*** Opening of Record extracts ***

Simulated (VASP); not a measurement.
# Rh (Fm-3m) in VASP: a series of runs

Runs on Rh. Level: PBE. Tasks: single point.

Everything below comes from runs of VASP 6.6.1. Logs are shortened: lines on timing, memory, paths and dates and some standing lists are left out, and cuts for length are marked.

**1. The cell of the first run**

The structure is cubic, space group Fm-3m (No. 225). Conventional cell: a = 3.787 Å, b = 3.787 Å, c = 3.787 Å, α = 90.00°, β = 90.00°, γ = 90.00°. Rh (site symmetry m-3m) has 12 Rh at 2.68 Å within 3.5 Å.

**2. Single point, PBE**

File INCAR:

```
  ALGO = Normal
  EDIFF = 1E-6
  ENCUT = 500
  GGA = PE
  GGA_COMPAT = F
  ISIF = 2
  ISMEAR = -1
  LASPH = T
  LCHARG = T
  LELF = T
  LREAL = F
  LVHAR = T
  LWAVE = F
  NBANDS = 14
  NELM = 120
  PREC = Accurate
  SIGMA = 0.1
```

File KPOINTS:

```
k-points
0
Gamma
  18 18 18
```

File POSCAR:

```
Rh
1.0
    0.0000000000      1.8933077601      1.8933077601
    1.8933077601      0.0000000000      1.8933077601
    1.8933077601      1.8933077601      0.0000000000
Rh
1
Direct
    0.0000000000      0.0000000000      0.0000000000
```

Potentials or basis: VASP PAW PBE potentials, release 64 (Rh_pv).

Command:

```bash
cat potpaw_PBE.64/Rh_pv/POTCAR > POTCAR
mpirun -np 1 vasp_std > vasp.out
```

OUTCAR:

*** Close of Record extracts ***

Return the lines exactly as they stand, please. Start at the top of the material and finish with the line where "the first run**" appears.

* **Your solution**:
Simulated (VASP); not a measurement.
# Rh (Fm-3m) in VASP: a series of runs

Runs on Rh. Level: PBE. Tasks: single point.

Everything below comes from runs of VASP 6.6.1. Logs are shortened: lines on timing, memory, paths and dates and some standing lists are left out, and cuts for length are marked.

**1. The cell of the first run**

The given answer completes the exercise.